= Action item =
Begin at the top of the following data. Copy each line exactly until you have copied the line containing "- Free energy: -15649.2145".

##### Excerpted data

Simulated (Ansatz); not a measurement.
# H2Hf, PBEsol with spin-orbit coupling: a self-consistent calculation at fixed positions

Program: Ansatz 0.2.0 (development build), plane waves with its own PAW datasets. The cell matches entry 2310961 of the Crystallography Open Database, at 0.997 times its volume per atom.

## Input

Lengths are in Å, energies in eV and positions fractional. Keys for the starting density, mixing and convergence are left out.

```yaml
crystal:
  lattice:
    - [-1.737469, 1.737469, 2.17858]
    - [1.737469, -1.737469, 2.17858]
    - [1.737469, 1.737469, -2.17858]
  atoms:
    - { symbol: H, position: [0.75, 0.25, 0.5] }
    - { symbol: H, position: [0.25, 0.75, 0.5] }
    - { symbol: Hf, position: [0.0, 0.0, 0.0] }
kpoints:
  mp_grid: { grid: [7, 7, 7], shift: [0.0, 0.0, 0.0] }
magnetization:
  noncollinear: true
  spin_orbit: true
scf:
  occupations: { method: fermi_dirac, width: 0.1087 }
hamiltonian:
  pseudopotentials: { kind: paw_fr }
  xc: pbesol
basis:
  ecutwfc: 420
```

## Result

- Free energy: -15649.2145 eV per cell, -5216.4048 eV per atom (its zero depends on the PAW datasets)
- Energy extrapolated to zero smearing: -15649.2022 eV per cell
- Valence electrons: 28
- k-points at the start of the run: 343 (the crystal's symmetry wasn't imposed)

##########

= Written answer =
Simulated (Ansatz); not a measurement.
# H2Hf, PBEsol with spin-orbit coupling: a self-consistent calculation at fixed positions

Program: Ansatz 0.2.0 (development build), plane waves with its own PAW datasets. The cell matches entry 2310961 of the Crystallography Open Database, at 0.997 times its volume per atom.

## Input

Lengths are in Å, energies in eV and positions fractional. Keys for the starting density, mixing and convergence are left out.

```yaml
crystal:
  lattice:
    - [-1.737469, 1.737469, 2.17858]
    - [1.737469, -1.737469, 2.17858]
    - [1.737469, 1.737469, -2.17858]
  atoms:
    - { symbol: H, position: [0.75, 0.25, 0.5] }
    - { symbol: H, position: [0.25, 0.75, 0.5] }
    - { symbol: Hf, position: [0.0, 0.0, 0.0] }
kpoints:
  mp_grid: { grid: [7, 7, 7], shift: [0.0, 0.0, 0.0] }
magnetization:
  noncollinear: true
  spin_orbit: true
scf:
  occupations: { method: fermi_dirac, width: 0.1087 }
hamiltonian:
  pseudopotentials: { kind: paw_fr }
  xc: pbesol
basis:
  ecutwfc: 420
```

## Result

- Free energy: -15649.2145 eV per cell, -5216.4048 eV per atom (its zero depends on the PAW datasets)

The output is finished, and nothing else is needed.